### [BRIEF]
How do the records below read from their first line through the line containing "5.77 | 6.89 |"? Write those lines out exactly.

### [EXCERPTED RECORDS]
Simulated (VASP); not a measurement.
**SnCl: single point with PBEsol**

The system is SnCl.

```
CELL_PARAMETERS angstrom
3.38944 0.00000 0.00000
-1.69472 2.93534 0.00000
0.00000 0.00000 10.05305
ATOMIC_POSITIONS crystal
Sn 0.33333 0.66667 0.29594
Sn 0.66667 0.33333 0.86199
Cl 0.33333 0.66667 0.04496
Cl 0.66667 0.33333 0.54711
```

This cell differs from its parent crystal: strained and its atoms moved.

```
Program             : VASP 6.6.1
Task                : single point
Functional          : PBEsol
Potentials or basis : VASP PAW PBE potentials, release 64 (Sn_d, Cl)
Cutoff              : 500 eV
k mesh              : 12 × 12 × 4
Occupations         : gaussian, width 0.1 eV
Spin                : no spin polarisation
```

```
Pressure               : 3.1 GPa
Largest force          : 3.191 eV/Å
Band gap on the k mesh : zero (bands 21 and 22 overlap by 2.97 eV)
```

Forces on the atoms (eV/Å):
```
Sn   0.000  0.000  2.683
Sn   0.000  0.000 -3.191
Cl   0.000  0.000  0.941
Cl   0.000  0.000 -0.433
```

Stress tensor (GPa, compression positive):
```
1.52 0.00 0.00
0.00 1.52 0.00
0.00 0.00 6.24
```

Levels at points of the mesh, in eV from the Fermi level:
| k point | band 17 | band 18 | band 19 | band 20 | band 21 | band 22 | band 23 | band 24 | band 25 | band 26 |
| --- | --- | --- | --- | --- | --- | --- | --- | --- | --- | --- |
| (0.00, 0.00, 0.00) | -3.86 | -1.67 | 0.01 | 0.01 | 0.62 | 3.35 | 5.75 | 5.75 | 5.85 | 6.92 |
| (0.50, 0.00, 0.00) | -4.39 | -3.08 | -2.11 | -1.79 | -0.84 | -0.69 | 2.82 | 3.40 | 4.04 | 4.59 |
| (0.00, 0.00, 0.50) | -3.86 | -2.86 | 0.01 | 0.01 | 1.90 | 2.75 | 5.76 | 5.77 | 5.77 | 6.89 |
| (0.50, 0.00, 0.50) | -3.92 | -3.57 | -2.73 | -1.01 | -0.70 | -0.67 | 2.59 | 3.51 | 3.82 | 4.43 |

### [PROBLEM SOLUTION]
Simulated (VASP); not a measurement.
**SnCl: single point with PBEsol**

The system is SnCl.

```
CELL_PARAMETERS angstrom
3.38944 0.00000 0.00000
-1.69472 2.93534 0.00000
0.00000 0.00000 10.05305
ATOMIC_POSITIONS crystal
Sn 0.33333 0.66667 0.29594
Sn 0.66667 0.33333 0.86199
Cl 0.33333 0.66667 0.04496
Cl 0.66667 0.33333 0.54711
```

This cell differs from its parent crystal: strained and its atoms moved.

```
Program             : VASP 6.6.1
Task                : single point
Functional          : PBEsol
Potentials or basis : VASP PAW PBE potentials, release 64 (Sn_d, Cl)
Cutoff              : 500 eV
k mesh              : 12 × 12 × 4
Occupations         : gaussian, width 0.1 eV
Spin                : no spin polarisation
```

```
Pressure               : 3.1 GPa
Largest force          : 3.191 eV/Å
Band gap on the k mesh : zero (bands 21 and 22 overlap by 2.97 eV)
```

Forces on the atoms (eV/Å):
```
Sn   0.000  0.000  2.683
Sn   0.000  0.000 -3.191
Cl   0.000  0.000  0.941
Cl   0.000  0.000 -0.433
```

Stress tensor (GPa, compression positive):
```
1.52 0.00 0.00
0.00 1.52 0.00
0.00 0.00 6.24
```

Levels at points of the mesh, in eV from the Fermi level:
| k point | band 17 | band 18 | band 19 | band 20 | band 21 | band 22 | band 23 | band 24 | band 25 | band 26 |
| --- | --- | --- | --- | --- | --- | --- | --- | --- | --- | --- |
| (0.00, 0.00, 0.00) | -3.86 | -1.67 | 0.01 | 0.01 | 0.62 | 3.35 | 5.75 | 5.75 | 5.85 | 6.92 |
| (0.50, 0.00, 0.00) | -4.39 | -3.08 | -2.11 | -1.79 | -0.84 | -0.69 | 2.82 | 3.40 | 4.04 | 4.59 |
| (0.00, 0.00, 0.50) | -3.86 | -2.86 | 0.01 | 0.01 | 1.90 | 2.75 | 5.76 | 5.77 | 5.77 | 6.89 |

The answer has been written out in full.